Start of Block

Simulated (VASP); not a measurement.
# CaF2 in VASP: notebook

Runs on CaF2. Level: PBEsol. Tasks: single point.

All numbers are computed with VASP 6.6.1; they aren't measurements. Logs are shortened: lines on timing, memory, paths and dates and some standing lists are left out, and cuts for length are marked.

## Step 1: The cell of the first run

End of Block

**ACTIVITY**.
This calls for an exact transcription of every entry above.

**WORKED SOLUTION**.
Simulated (VASP); not a measurement.
# CaF2 in VASP: notebook

Runs on CaF2. Level: PBEsol. Tasks: single point.

All numbers are computed with VASP 6.6.1; they aren't measurements. Logs are shortened: lines on timing, memory, paths and dates and some standing lists are left out, and cuts for length are marked.

## Step 1: The cell of the first run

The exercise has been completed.